============

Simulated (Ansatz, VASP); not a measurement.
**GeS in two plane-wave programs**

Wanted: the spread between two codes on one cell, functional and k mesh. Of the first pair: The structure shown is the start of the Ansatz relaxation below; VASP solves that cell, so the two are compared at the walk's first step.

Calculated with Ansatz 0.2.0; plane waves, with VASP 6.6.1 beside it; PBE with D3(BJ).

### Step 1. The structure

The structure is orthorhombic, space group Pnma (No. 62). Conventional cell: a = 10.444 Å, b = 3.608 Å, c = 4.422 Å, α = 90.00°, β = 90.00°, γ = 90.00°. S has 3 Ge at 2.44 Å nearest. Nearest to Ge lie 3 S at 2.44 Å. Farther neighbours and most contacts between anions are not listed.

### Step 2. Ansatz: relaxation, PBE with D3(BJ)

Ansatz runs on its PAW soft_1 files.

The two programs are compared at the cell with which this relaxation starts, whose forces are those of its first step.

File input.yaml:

============

A precise copy of all the records is needed.

Simulated (Ansatz, VASP); not a measurement.
**GeS in two plane-wave programs**

Wanted: the spread between two codes on one cell, functional and k mesh. Of the first pair: The structure shown is the start of the Ansatz relaxation below; VASP solves that cell, so the two are compared at the walk's first step.

Calculated with Ansatz 0.2.0; plane waves, with VASP 6.6.1 beside it; PBE with D3(BJ).

### Step 1. The structure

The structure is orthorhombic, space group Pnma (No. 62). Conventional cell: a = 10.444 Å, b = 3.608 Å, c = 4.422 Å, α = 90.00°, β = 90.00°, γ = 90.00°. S has 3 Ge at 2.44 Å nearest. Nearest to Ge lie 3 S at 2.44 Å. Farther neighbours and most contacts between anions are not listed.

### Step 2. Ansatz: relaxation, PBE with D3(BJ)

Ansatz runs on its PAW soft_1 files.

The two programs are compared at the cell with which this relaxation starts, whose forces are those of its first step.

File input.yaml:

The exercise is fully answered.